______

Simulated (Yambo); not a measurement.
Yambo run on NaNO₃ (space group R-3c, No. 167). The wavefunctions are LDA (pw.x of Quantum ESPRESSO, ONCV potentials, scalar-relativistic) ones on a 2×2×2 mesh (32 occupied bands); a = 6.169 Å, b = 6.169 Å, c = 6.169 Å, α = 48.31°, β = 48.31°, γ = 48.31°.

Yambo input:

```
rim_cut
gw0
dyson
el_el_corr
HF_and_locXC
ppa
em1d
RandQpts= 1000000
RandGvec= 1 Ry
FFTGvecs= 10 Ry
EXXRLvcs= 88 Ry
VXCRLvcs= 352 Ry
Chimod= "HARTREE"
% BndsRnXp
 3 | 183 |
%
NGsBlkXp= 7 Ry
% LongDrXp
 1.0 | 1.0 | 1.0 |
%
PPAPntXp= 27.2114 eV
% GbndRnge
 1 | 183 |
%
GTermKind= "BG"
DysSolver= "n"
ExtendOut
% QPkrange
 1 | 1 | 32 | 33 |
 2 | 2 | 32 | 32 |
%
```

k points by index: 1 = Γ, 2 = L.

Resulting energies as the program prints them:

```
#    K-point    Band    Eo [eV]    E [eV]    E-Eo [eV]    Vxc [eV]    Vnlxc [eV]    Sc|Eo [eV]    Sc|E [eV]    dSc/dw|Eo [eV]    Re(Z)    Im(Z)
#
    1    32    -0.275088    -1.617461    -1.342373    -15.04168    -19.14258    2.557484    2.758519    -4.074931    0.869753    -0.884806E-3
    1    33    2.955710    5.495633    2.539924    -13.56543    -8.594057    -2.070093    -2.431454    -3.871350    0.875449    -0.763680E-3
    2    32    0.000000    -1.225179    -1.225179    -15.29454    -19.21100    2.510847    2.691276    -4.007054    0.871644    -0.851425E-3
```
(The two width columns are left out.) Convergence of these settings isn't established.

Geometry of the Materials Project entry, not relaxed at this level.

______

▶ Assigned task:
Beginning with the line that has "k points by index: 1 = Γ, 2 = L." and ending with the line that has "(The two width", set down the lines above exactly and include no others.

▶ Worked solution:
k points by index: 1 = Γ, 2 = L.

Resulting energies as the program prints them:

```
#    K-point    Band    Eo [eV]    E [eV]    E-Eo [eV]    Vxc [eV]    Vnlxc [eV]    Sc|Eo [eV]    Sc|E [eV]    dSc/dw|Eo [eV]    Re(Z)    Im(Z)
#
    1    32    -0.275088    -1.617461    -1.342373    -15.04168    -19.14258    2.557484    2.758519    -4.074931    0.869753    -0.884806E-3
    1    33    2.955710    5.495633    2.539924    -13.56543    -8.594057    -2.070093    -2.431454    -3.871350    0.875449    -0.763680E-3
    2    32    0.000000    -1.225179    -1.225179    -15.29454    -19.21100    2.510847    2.691276    -4.007054    0.871644    -0.851425E-3
```
(The two width columns are left out.) Convergence of these settings isn't established.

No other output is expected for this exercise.